_Work task_
The material below contains a line with "4c | 35.1 |" and a line with "4e | 30.7 |". Copy exactly those two lines and all lines between them.

_Raw data_
────────

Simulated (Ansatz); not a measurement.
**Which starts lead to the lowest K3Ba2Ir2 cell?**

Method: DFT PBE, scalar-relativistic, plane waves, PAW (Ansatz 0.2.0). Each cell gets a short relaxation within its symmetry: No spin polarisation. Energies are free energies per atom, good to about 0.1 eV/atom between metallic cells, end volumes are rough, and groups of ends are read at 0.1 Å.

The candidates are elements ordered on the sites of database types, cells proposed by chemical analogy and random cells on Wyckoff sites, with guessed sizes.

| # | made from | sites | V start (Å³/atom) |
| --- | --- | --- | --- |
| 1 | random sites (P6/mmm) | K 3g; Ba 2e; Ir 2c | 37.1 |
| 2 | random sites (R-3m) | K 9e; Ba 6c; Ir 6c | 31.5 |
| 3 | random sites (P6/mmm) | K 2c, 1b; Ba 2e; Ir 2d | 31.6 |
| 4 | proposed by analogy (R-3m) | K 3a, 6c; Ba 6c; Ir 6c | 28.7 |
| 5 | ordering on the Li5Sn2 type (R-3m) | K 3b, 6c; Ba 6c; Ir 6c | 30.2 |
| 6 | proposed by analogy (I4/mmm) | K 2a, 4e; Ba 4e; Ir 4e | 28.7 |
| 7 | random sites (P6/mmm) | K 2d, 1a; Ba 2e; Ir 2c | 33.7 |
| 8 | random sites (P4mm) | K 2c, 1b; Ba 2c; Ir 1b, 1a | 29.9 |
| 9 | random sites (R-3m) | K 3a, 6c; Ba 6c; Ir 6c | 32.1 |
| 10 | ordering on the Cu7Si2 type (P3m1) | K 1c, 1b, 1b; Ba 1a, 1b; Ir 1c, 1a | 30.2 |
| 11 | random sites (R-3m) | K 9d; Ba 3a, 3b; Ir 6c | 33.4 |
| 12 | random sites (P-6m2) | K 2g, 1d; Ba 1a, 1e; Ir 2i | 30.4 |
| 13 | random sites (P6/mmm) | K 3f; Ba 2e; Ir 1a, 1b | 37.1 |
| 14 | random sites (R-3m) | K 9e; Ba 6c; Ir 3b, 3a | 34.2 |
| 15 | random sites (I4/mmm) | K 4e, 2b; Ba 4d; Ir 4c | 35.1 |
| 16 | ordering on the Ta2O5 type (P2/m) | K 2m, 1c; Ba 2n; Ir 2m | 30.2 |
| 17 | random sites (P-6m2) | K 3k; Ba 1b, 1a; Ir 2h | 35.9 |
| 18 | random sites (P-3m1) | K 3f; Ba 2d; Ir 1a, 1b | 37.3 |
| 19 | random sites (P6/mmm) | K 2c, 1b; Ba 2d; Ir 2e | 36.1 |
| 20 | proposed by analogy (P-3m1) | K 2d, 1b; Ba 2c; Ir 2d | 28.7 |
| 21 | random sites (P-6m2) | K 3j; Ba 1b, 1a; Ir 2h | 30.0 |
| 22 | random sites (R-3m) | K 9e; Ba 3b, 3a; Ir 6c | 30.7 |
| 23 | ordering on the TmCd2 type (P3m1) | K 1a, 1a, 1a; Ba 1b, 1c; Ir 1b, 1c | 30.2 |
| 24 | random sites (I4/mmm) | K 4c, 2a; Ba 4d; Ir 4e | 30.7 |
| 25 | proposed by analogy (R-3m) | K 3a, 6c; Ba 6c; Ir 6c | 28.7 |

────────

_Answer section_
| 15 | random sites (I4/mmm) | K 4e, 2b; Ba 4d; Ir 4c | 35.1 |
| 16 | ordering on the Ta2O5 type (P2/m) | K 2m, 1c; Ba 2n; Ir 2m | 30.2 |
| 17 | random sites (P-6m2) | K 3k; Ba 1b, 1a; Ir 2h | 35.9 |
| 18 | random sites (P-3m1) | K 3f; Ba 2d; Ir 1a, 1b | 37.3 |
| 19 | random sites (P6/mmm) | K 2c, 1b; Ba 2d; Ir 2e | 36.1 |
| 20 | proposed by analogy (P-3m1) | K 2d, 1b; Ba 2c; Ir 2d | 28.7 |
| 21 | random sites (P-6m2) | K 3j; Ba 1b, 1a; Ir 2h | 30.0 |
| 22 | random sites (R-3m) | K 9e; Ba 3b, 3a; Ir 6c | 30.7 |
| 23 | ordering on the TmCd2 type (P3m1) | K 1a, 1a, 1a; Ba 1b, 1c; Ir 1b, 1c | 30.2 |
| 24 | random sites (I4/mmm) | K 4c, 2a; Ba 4d; Ir 4e | 30.7 |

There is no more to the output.